--- WORK REQUEST ---
Word for word, repeat every entry that appears below.

• • • • • • •

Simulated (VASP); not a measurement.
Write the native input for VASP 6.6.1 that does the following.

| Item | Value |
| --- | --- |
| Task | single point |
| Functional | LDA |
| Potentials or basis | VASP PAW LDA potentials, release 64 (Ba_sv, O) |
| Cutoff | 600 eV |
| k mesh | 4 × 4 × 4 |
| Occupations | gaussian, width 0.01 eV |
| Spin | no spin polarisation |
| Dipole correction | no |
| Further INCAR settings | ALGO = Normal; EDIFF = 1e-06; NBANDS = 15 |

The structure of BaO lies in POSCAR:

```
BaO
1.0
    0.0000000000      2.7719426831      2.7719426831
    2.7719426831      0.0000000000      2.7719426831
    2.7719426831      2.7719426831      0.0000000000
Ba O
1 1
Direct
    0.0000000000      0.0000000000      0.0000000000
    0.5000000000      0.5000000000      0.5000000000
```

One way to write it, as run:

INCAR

• • • • • • •

--- YOUR SOLUTION ---
Simulated (VASP); not a measurement.
Write the native input for VASP 6.6.1 that does the following.

| Item | Value |
| --- | --- |
| Task | single point |
| Functional | LDA |
| Potentials or basis | VASP PAW LDA potentials, release 64 (Ba_sv, O) |
| Cutoff | 600 eV |
| k mesh | 4 × 4 × 4 |
| Occupations | gaussian, width 0.01 eV |
| Spin | no spin polarisation |
| Dipole correction | no |
| Further INCAR settings | ALGO = Normal; EDIFF = 1e-06; NBANDS = 15 |

The structure of BaO lies in POSCAR:

```
BaO
1.0
    0.0000000000      2.7719426831      2.7719426831
    2.7719426831      0.0000000000      2.7719426831
    2.7719426831      2.7719426831      0.0000000000
Ba O
1 1
Direct
    0.0000000000      0.0000000000      0.0000000000
    0.5000000000      0.5000000000      0.5000000000
```

One way to write it, as run:

INCAR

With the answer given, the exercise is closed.